(Exercise)
Copy each entry below exactly.

(Source information)
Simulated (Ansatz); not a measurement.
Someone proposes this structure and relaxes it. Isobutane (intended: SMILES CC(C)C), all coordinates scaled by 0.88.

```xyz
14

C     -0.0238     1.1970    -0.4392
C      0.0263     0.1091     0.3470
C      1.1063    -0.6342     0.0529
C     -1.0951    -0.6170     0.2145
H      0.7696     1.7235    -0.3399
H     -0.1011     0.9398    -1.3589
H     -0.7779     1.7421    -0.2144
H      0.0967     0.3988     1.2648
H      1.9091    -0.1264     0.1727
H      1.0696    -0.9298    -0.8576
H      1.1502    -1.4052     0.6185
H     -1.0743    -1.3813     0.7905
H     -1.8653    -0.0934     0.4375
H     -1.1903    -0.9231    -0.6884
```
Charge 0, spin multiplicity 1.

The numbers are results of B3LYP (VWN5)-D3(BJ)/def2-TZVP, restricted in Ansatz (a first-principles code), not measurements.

(Task output)
Simulated (Ansatz); not a measurement.
Someone proposes this structure and relaxes it. Isobutane (intended: SMILES CC(C)C), all coordinates scaled by 0.88.

```xyz
14

C     -0.0238     1.1970    -0.4392
C      0.0263     0.1091     0.3470
C      1.1063    -0.6342     0.0529
C     -1.0951    -0.6170     0.2145
H      0.7696     1.7235    -0.3399
H     -0.1011     0.9398    -1.3589
H     -0.7779     1.7421    -0.2144
H      0.0967     0.3988     1.2648
H      1.9091    -0.1264     0.1727
H      1.0696    -0.9298    -0.8576
H      1.1502    -1.4052     0.6185
H     -1.0743    -1.3813     0.7905
H     -1.8653    -0.0934     0.4375
H     -1.1903    -0.9231    -0.6884
```
Charge 0, spin multiplicity 1.

The numbers are results of B3LYP (VWN5)-D3(BJ)/def2-TZVP, restricted in Ansatz (a first-principles code), not measurements.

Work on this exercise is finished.